[Opening Dataset excerpts section]

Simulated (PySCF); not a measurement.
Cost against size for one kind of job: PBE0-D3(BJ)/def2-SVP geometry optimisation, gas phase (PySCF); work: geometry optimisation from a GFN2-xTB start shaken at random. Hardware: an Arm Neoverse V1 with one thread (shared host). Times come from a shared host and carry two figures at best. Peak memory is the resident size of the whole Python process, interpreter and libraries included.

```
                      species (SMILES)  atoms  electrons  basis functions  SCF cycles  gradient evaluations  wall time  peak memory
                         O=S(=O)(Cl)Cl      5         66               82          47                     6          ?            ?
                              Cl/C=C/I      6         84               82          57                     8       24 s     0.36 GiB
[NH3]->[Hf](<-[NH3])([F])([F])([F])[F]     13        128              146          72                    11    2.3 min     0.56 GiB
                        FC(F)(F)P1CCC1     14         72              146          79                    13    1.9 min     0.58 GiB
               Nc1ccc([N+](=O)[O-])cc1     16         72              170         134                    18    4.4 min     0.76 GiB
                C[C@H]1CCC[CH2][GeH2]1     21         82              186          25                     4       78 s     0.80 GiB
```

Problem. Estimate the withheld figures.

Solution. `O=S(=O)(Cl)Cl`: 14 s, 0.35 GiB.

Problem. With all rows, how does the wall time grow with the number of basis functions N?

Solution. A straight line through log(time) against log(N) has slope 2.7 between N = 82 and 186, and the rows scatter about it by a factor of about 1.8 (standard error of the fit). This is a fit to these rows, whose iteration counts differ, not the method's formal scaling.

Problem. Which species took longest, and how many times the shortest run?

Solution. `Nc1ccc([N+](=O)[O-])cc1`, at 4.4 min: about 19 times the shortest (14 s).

[Closing Dataset excerpts section]

Required action: Of the entries above, repeat exactly the lines from the line with "Solution. A straight" through the line with "Problem. Which species", both of them included.

Result:
Solution. A straight line through log(time) against log(N) has slope 2.7 between N = 82 and 186, and the rows scatter about it by a factor of about 1.8 (standard error of the fit). This is a fit to these rows, whose iteration counts differ, not the method's formal scaling.

Problem. Which species took longest, and how many times the shortest run?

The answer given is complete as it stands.